* [Record set]
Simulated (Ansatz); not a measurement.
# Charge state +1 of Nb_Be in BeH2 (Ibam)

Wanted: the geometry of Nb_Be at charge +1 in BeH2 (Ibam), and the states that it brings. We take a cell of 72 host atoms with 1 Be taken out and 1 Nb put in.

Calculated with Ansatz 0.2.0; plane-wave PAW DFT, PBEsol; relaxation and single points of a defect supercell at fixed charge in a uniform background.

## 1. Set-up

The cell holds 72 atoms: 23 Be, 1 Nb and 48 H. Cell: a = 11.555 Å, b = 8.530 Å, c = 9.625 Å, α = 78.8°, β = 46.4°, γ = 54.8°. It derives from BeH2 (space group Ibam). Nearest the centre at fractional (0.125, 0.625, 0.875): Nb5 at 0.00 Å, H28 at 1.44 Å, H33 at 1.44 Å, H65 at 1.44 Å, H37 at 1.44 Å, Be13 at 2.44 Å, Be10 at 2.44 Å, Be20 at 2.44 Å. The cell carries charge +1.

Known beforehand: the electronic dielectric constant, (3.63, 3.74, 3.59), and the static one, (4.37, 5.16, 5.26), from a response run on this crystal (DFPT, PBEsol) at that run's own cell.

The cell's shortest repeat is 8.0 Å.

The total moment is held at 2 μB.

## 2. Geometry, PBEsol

* [Activity]
Go through the entries and repeat each one exactly.

* [Solution]
Simulated (Ansatz); not a measurement.
# Charge state +1 of Nb_Be in BeH2 (Ibam)

Wanted: the geometry of Nb_Be at charge +1 in BeH2 (Ibam), and the states that it brings. We take a cell of 72 host atoms with 1 Be taken out and 1 Nb put in.

Calculated with Ansatz 0.2.0; plane-wave PAW DFT, PBEsol; relaxation and single points of a defect supercell at fixed charge in a uniform background.

## 1. Set-up

The cell holds 72 atoms: 23 Be, 1 Nb and 48 H. Cell: a = 11.555 Å, b = 8.530 Å, c = 9.625 Å, α = 78.8°, β = 46.4°, γ = 54.8°. It derives from BeH2 (space group Ibam). Nearest the centre at fractional (0.125, 0.625, 0.875): Nb5 at 0.00 Å, H28 at 1.44 Å, H33 at 1.44 Å, H65 at 1.44 Å, H37 at 1.44 Å, Be13 at 2.44 Å, Be10 at 2.44 Å, Be20 at 2.44 Å. The cell carries charge +1.

Known beforehand: the electronic dielectric constant, (3.63, 3.74, 3.59), and the static one, (4.37, 5.16, 5.26), from a response run on this crystal (DFPT, PBEsol) at that run's own cell.

The cell's shortest repeat is 8.0 Å.

The total moment is held at 2 μB.

## 2. Geometry, PBEsol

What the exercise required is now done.